# BRIEF:
Up to and including the line with "The first step", return every line from the start of the entries below exactly.

# DATA RECORDS:
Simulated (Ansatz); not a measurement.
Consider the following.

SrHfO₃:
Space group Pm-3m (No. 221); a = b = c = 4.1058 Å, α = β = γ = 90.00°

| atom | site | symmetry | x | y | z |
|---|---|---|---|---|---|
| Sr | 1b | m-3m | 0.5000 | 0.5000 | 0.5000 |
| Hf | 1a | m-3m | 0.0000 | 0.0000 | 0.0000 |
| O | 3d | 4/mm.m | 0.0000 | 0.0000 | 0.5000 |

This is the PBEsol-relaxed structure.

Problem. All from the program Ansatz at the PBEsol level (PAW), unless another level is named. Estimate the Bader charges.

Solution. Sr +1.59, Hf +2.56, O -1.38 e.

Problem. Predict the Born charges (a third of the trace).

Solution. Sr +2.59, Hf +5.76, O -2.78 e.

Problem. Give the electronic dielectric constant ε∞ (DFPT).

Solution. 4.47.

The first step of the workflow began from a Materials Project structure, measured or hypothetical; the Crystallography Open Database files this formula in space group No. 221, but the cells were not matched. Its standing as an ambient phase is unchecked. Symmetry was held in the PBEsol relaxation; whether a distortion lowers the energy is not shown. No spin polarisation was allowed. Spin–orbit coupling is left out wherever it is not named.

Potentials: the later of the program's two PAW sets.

# REPLY:
Simulated (Ansatz); not a measurement.
Consider the following.

SrHfO₃:
Space group Pm-3m (No. 221); a = b = c = 4.1058 Å, α = β = γ = 90.00°

| atom | site | symmetry | x | y | z |
|---|---|---|---|---|---|
| Sr | 1b | m-3m | 0.5000 | 0.5000 | 0.5000 |
| Hf | 1a | m-3m | 0.0000 | 0.0000 | 0.0000 |
| O | 3d | 4/mm.m | 0.0000 | 0.0000 | 0.5000 |

This is the PBEsol-relaxed structure.

Problem. All from the program Ansatz at the PBEsol level (PAW), unless another level is named. Estimate the Bader charges.

Solution. Sr +1.59, Hf +2.56, O -1.38 e.

Problem. Predict the Born charges (a third of the trace).

Solution. Sr +2.59, Hf +5.76, O -2.78 e.

Problem. Give the electronic dielectric constant ε∞ (DFPT).

Solution. 4.47.

The first step of the workflow began from a Materials Project structure, measured or hypothetical; the Crystallography Open Database files this formula in space group No. 221, but the cells were not matched. Its standing as an ambient phase is unchecked. Symmetry was held in the PBEsol relaxation; whether a distortion lowers the energy is not shown. No spin polarisation was allowed. Spin–orbit coupling is left out wherever it is not named.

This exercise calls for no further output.